§ Recorded data
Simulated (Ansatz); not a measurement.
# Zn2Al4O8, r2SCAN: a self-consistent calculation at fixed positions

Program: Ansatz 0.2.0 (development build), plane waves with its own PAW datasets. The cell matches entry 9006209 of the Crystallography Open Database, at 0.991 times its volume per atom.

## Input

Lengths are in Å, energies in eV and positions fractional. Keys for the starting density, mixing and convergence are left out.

§ Work request
Reproduce exactly the lines that run from the start of the records to the line with "Program: Ansatz 0.2.0", both included.

§ Task answer
Simulated (Ansatz); not a measurement.
# Zn2Al4O8, r2SCAN: a self-consistent calculation at fixed positions

Program: Ansatz 0.2.0 (development build), plane waves with its own PAW datasets. The cell matches entry 9006209 of the Crystallography Open Database, at 0.991 times its volume per atom.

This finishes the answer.